Listed entries:
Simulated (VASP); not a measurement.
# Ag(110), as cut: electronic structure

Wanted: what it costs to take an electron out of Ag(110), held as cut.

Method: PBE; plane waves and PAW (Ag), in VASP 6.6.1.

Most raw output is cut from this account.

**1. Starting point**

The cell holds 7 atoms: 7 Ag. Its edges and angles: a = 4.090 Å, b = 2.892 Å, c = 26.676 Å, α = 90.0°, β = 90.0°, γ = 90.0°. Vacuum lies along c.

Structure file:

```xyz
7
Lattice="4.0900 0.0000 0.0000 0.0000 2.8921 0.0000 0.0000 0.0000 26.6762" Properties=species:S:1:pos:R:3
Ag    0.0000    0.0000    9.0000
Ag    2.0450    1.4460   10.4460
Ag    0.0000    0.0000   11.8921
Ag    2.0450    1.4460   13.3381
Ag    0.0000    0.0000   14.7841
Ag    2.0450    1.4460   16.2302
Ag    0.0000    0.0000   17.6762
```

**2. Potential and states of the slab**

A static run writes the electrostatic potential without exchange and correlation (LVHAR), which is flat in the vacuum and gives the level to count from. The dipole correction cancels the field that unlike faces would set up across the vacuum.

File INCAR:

Brief: Only the lines from the top of the data through the line that contains "A static run" should be quoted, exactly as they stand.

Answer space:
Simulated (VASP); not a measurement.
# Ag(110), as cut: electronic structure

Wanted: what it costs to take an electron out of Ag(110), held as cut.

Method: PBE; plane waves and PAW (Ag), in VASP 6.6.1.

Most raw output is cut from this account.

**1. Starting point**

The cell holds 7 atoms: 7 Ag. Its edges and angles: a = 4.090 Å, b = 2.892 Å, c = 26.676 Å, α = 90.0°, β = 90.0°, γ = 90.0°. Vacuum lies along c.

Structure file:

```xyz
7
Lattice="4.0900 0.0000 0.0000 0.0000 2.8921 0.0000 0.0000 0.0000 26.6762" Properties=species:S:1:pos:R:3
Ag    0.0000    0.0000    9.0000
Ag    2.0450    1.4460   10.4460
Ag    0.0000    0.0000   11.8921
Ag    2.0450    1.4460   13.3381
Ag    0.0000    0.0000   14.7841
Ag    2.0450    1.4460   16.2302
Ag    0.0000    0.0000   17.6762
```

**2. Potential and states of the slab**

A static run writes the electrostatic potential without exchange and correlation (LVHAR), which is flat in the vacuum and gives the level to count from. The dipole correction cancels the field that unlike faces would set up across the vacuum.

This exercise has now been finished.